__Work task__: Only the lines from the beginning of the data below through the line that contains "34 | (012) |" should be repeated, exactly as written.

__Information shown__:
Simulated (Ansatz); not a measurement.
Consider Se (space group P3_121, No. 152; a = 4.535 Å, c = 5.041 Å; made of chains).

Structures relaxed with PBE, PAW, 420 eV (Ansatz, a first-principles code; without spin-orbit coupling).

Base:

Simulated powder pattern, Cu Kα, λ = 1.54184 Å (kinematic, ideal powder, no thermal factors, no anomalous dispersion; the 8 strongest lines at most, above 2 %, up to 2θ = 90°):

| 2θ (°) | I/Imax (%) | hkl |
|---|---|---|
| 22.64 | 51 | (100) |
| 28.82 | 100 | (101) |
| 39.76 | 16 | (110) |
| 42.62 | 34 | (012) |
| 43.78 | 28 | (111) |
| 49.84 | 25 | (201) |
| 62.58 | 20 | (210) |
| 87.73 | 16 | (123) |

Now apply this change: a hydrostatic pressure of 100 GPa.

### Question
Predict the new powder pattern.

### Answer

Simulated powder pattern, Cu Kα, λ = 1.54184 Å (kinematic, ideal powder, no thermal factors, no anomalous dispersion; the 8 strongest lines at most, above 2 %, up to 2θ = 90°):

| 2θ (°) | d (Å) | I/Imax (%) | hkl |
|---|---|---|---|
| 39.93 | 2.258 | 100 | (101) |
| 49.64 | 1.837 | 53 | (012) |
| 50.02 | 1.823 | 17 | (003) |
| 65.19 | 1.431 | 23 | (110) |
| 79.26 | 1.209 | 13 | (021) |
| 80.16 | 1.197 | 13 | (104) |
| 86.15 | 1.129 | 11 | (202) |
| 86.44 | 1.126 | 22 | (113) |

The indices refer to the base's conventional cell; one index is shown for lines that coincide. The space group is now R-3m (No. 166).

__Worked solution__:
Simulated (Ansatz); not a measurement.
Consider Se (space group P3_121, No. 152; a = 4.535 Å, c = 5.041 Å; made of chains).

Structures relaxed with PBE, PAW, 420 eV (Ansatz, a first-principles code; without spin-orbit coupling).

Base:

Simulated powder pattern, Cu Kα, λ = 1.54184 Å (kinematic, ideal powder, no thermal factors, no anomalous dispersion; the 8 strongest lines at most, above 2 %, up to 2θ = 90°):

| 2θ (°) | I/Imax (%) | hkl |
|---|---|---|
| 22.64 | 51 | (100) |
| 28.82 | 100 | (101) |
| 39.76 | 16 | (110) |
| 42.62 | 34 | (012) |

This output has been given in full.